#### [RECORD EXTRACTS]
-- -- --
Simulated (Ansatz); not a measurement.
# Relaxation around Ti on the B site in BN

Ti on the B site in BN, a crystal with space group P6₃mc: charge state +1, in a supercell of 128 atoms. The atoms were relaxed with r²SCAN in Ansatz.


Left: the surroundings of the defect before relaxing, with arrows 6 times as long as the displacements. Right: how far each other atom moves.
-- -- --

#### [WORK REQUEST]
Could you please print the entire listing exactly?

#### [EXERCISE SOLUTION]
Simulated (Ansatz); not a measurement.
# Relaxation around Ti on the B site in BN

Ti on the B site in BN, a crystal with space group P6₃mc: charge state +1, in a supercell of 128 atoms. The atoms were relaxed with r²SCAN in Ansatz.


Left: the surroundings of the defect before relaxing, with arrows 6 times as long as the displacements. Right: how far each other atom moves.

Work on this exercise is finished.